-------- Material shown
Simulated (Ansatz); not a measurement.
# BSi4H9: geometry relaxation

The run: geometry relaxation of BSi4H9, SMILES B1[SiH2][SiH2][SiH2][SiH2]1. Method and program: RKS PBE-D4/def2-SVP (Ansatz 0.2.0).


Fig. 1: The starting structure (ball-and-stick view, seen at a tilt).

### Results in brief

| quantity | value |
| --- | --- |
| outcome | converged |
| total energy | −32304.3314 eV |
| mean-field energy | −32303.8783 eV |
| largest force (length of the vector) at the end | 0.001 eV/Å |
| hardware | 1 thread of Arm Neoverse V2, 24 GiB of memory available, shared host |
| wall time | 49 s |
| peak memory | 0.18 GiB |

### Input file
----------------

Required action →
Your answer should be the data above, retyped exactly.

Task solution →
Simulated (Ansatz); not a measurement.
# BSi4H9: geometry relaxation

The run: geometry relaxation of BSi4H9, SMILES B1[SiH2][SiH2][SiH2][SiH2]1. Method and program: RKS PBE-D4/def2-SVP (Ansatz 0.2.0).


Fig. 1: The starting structure (ball-and-stick view, seen at a tilt).

### Results in brief

| quantity | value |
| --- | --- |
| outcome | converged |
| total energy | −32304.3314 eV |
| mean-field energy | −32303.8783 eV |
| largest force (length of the vector) at the end | 0.001 eV/Å |
| hardware | 1 thread of Arm Neoverse V2, 24 GiB of memory available, shared host |
| wall time | 49 s |
| peak memory | 0.18 GiB |

### Input file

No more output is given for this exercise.